Work task: Only an exact retyping of all the entries counts as an answer.

═══ Recorded information ═══
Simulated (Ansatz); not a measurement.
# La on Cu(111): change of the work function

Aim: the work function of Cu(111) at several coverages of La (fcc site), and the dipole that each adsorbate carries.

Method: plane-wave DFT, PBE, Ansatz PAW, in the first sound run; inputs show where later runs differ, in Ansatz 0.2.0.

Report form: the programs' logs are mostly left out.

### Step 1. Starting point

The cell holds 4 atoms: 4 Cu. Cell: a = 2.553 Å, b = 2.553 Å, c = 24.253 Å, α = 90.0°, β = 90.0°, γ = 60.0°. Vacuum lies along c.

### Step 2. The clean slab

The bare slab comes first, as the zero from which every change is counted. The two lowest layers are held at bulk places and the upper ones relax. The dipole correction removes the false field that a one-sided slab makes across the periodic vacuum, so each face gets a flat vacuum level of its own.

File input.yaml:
═══

Answer space:
Simulated (Ansatz); not a measurement.
# La on Cu(111): change of the work function

Aim: the work function of Cu(111) at several coverages of La (fcc site), and the dipole that each adsorbate carries.

Method: plane-wave DFT, PBE, Ansatz PAW, in the first sound run; inputs show where later runs differ, in Ansatz 0.2.0.

Report form: the programs' logs are mostly left out.

### Step 1. Starting point

The cell holds 4 atoms: 4 Cu. Cell: a = 2.553 Å, b = 2.553 Å, c = 24.253 Å, α = 90.0°, β = 90.0°, γ = 60.0°. Vacuum lies along c.

### Step 2. The clean slab

The bare slab comes first, as the zero from which every change is counted. The two lowest layers are held at bulk places and the upper ones relax. The dipole correction removes the false field that a one-sided slab makes across the periodic vacuum, so each face gets a flat vacuum level of its own.

File input.yaml:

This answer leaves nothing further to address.